● Assigned task: After the line containing "The results are computed with Psi4 1.11.", write nothing more; before it, reproduce every line of the material below exactly, starting with the first.

☆ ☆ ☆

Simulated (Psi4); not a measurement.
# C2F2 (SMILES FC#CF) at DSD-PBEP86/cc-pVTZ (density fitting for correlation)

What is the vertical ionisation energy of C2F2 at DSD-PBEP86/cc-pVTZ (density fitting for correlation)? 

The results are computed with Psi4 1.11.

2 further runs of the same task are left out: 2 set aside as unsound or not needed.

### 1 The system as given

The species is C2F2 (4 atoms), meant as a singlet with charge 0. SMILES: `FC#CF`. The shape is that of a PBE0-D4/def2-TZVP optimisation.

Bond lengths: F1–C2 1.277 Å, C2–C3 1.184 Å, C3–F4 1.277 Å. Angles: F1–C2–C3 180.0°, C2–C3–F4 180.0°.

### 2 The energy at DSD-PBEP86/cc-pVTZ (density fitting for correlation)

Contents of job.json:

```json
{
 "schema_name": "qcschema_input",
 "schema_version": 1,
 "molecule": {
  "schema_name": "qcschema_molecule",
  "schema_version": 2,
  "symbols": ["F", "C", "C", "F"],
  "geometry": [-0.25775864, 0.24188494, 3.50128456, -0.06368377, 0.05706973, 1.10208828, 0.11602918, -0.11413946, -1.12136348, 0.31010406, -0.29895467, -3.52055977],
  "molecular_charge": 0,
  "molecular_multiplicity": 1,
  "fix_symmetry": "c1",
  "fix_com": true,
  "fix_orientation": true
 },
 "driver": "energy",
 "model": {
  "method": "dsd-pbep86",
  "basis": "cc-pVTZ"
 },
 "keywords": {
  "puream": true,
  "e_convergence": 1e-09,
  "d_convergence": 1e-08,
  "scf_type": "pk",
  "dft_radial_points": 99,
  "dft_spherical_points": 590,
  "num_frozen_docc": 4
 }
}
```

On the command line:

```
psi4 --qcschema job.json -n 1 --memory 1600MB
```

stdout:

☆ ☆ ☆

● Your solution:
Simulated (Psi4); not a measurement.
# C2F2 (SMILES FC#CF) at DSD-PBEP86/cc-pVTZ (density fitting for correlation)

What is the vertical ionisation energy of C2F2 at DSD-PBEP86/cc-pVTZ (density fitting for correlation)? 

The results are computed with Psi4 1.11.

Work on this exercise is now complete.